- - - - -

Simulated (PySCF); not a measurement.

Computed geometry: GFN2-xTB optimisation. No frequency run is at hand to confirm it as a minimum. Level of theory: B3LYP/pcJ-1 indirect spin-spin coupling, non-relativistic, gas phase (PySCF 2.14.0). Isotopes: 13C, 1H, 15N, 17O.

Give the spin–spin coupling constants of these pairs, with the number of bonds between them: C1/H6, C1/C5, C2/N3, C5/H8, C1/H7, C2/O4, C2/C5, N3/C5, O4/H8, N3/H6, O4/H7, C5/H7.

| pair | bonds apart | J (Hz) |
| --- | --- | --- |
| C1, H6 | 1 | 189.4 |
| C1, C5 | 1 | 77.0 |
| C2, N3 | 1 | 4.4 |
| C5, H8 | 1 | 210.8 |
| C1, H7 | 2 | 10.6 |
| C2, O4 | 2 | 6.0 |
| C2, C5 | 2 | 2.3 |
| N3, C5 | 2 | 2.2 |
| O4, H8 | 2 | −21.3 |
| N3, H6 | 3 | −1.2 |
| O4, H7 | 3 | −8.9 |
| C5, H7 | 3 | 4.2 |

- - - - -

WORK ORDER
Only the lines from the first one of the listing up to and including the line where "H7 | 3 | −8.9 |" appears are wanted, reproduced exactly.

ANSWER SECTION
Simulated (PySCF); not a measurement.

Computed geometry: GFN2-xTB optimisation. No frequency run is at hand to confirm it as a minimum. Level of theory: B3LYP/pcJ-1 indirect spin-spin coupling, non-relativistic, gas phase (PySCF 2.14.0). Isotopes: 13C, 1H, 15N, 17O.

Give the spin–spin coupling constants of these pairs, with the number of bonds between them: C1/H6, C1/C5, C2/N3, C5/H8, C1/H7, C2/O4, C2/C5, N3/C5, O4/H8, N3/H6, O4/H7, C5/H7.

| pair | bonds apart | J (Hz) |
| --- | --- | --- |
| C1, H6 | 1 | 189.4 |
| C1, C5 | 1 | 77.0 |
| C2, N3 | 1 | 4.4 |
| C5, H8 | 1 | 210.8 |
| C1, H7 | 2 | 10.6 |
| C2, O4 | 2 | 6.0 |
| C2, C5 | 2 | 2.3 |
| N3, C5 | 2 | 2.2 |
| O4, H8 | 2 | −21.3 |
| N3, H6 | 3 | −1.2 |
| O4, H7 | 3 | −8.9 |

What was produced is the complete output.